Requirement:
All the entries below should be reproduced exactly.

Records provided:
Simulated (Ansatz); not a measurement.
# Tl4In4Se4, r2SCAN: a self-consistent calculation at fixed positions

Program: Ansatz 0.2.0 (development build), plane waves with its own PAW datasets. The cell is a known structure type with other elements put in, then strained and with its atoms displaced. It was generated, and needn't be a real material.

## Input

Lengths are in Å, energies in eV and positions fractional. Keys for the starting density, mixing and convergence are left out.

Task solution:
Simulated (Ansatz); not a measurement.
# Tl4In4Se4, r2SCAN: a self-consistent calculation at fixed positions

Program: Ansatz 0.2.0 (development build), plane waves with its own PAW datasets. The cell is a known structure type with other elements put in, then strained and with its atoms displaced. It was generated, and needn't be a real material.

## Input

Lengths are in Å, energies in eV and positions fractional. Keys for the starting density, mixing and convergence are left out.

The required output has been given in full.